• WORK ITEM: Output each record in full, exactly as it stands.

• RECORDED DATA:
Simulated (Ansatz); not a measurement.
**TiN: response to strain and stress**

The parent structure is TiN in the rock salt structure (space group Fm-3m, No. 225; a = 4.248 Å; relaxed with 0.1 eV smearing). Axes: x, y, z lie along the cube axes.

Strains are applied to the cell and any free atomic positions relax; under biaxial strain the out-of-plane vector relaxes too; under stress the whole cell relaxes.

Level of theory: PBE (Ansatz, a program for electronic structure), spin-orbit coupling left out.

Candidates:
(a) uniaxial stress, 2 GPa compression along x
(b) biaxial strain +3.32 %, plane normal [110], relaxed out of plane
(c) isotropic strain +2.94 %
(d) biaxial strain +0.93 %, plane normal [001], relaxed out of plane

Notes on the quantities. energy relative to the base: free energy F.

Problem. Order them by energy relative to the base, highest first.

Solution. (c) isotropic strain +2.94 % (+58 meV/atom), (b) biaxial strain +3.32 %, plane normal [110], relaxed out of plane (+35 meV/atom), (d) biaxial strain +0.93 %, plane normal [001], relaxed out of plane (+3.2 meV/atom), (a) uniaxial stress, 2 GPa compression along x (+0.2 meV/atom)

• EXERCISE RESULT:
Simulated (Ansatz); not a measurement.
**TiN: response to strain and stress**

The parent structure is TiN in the rock salt structure (space group Fm-3m, No. 225; a = 4.248 Å; relaxed with 0.1 eV smearing). Axes: x, y, z lie along the cube axes.

Strains are applied to the cell and any free atomic positions relax; under biaxial strain the out-of-plane vector relaxes too; under stress the whole cell relaxes.

Level of theory: PBE (Ansatz, a program for electronic structure), spin-orbit coupling left out.

Candidates:
(a) uniaxial stress, 2 GPa compression along x
(b) biaxial strain +3.32 %, plane normal [110], relaxed out of plane
(c) isotropic strain +2.94 %
(d) biaxial strain +0.93 %, plane normal [001], relaxed out of plane

Notes on the quantities. energy relative to the base: free energy F.

Problem. Order them by energy relative to the base, highest first.

Solution. (c) isotropic strain +2.94 % (+58 meV/atom), (b) biaxial strain +3.32 %, plane normal [110], relaxed out of plane (+35 meV/atom), (d) biaxial strain +0.93 %, plane normal [001], relaxed out of plane (+3.2 meV/atom), (a) uniaxial stress, 2 GPa compression along x (+0.2 meV/atom)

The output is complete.